ASSIGNMENT — Each line of the data needs to be transcribed exactly.

# # # #
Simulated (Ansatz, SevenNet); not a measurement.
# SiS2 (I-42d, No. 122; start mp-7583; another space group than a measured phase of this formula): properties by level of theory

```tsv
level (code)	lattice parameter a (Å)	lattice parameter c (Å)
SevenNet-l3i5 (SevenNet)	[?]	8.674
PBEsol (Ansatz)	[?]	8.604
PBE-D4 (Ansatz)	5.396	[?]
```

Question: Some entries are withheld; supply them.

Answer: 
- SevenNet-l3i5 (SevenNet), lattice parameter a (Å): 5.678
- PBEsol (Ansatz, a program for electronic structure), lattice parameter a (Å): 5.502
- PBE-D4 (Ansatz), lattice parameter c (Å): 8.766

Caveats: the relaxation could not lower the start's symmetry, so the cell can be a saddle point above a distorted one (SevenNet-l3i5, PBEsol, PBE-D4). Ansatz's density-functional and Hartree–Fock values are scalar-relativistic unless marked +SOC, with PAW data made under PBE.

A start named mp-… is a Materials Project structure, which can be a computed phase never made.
# # # #

YOUR SOLUTION —
Simulated (Ansatz, SevenNet); not a measurement.
# SiS2 (I-42d, No. 122; start mp-7583; another space group than a measured phase of this formula): properties by level of theory

```tsv
level (code)	lattice parameter a (Å)	lattice parameter c (Å)
SevenNet-l3i5 (SevenNet)	[?]	8.674
PBEsol (Ansatz)	[?]	8.604
PBE-D4 (Ansatz)	5.396	[?]
```

Question: Some entries are withheld; supply them.

Answer: 
- SevenNet-l3i5 (SevenNet), lattice parameter a (Å): 5.678
- PBEsol (Ansatz, a program for electronic structure), lattice parameter a (Å): 5.502
- PBE-D4 (Ansatz), lattice parameter c (Å): 8.766

Caveats: the relaxation could not lower the start's symmetry, so the cell can be a saddle point above a distorted one (SevenNet-l3i5, PBEsol, PBE-D4). Ansatz's density-functional and Hartree–Fock values are scalar-relativistic unless marked +SOC, with PAW data made under PBE.

A start named mp-… is a Materials Project structure, which can be a computed phase never made.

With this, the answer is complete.